(Information given Opens)

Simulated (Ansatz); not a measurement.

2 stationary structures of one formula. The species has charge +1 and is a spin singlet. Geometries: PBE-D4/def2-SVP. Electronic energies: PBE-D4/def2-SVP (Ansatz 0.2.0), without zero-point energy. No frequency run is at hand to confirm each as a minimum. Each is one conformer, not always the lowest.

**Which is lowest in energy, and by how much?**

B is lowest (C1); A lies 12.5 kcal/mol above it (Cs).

(Information given Closes)

Task item: Type out the entire listing again, matching every line exactly.

Response box:
Simulated (Ansatz); not a measurement.

2 stationary structures of one formula. The species has charge +1 and is a spin singlet. Geometries: PBE-D4/def2-SVP. Electronic energies: PBE-D4/def2-SVP (Ansatz 0.2.0), without zero-point energy. No frequency run is at hand to confirm each as a minimum. Each is one conformer, not always the lowest.

**Which is lowest in energy, and by how much?**

B is lowest (C1); A lies 12.5 kcal/mol above it (Cs).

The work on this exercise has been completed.